EXERCISE »
Stop after the line containing "Dissolve 0.048 mmol/kgw": print each line exactly from the first line of the listing up to that point.

RECORDS SHOWN »
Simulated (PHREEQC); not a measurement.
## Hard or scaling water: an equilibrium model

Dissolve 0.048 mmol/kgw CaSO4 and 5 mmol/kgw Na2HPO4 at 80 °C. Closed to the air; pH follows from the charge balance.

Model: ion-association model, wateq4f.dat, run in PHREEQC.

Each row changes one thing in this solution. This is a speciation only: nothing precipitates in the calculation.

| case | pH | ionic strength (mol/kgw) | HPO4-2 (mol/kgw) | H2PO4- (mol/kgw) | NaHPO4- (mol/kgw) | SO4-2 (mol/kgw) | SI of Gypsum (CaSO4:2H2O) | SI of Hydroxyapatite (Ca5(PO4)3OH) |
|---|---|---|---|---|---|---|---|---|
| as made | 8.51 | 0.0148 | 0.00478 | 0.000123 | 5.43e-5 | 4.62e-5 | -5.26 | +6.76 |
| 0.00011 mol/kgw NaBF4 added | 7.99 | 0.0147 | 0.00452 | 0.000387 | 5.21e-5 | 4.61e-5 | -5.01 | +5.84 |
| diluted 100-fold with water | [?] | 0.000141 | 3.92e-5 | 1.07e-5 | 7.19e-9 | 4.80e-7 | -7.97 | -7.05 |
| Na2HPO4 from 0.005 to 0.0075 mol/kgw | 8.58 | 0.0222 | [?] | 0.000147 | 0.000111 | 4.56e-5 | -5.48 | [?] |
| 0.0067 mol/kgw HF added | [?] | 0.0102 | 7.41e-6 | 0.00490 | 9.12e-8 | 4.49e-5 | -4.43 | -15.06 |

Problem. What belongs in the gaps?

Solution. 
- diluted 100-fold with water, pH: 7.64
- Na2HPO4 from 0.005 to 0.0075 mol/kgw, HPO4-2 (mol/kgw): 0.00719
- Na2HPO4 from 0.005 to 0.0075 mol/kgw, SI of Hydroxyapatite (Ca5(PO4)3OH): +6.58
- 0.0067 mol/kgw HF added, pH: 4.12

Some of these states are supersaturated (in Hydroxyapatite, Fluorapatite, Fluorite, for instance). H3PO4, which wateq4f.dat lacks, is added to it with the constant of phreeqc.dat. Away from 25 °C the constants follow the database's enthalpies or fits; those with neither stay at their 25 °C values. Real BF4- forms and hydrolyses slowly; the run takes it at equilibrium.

WRITTEN REPLY »
Simulated (PHREEQC); not a measurement.
## Hard or scaling water: an equilibrium model

Dissolve 0.048 mmol/kgw CaSO4 and 5 mmol/kgw Na2HPO4 at 80 °C. Closed to the air; pH follows from the charge balance.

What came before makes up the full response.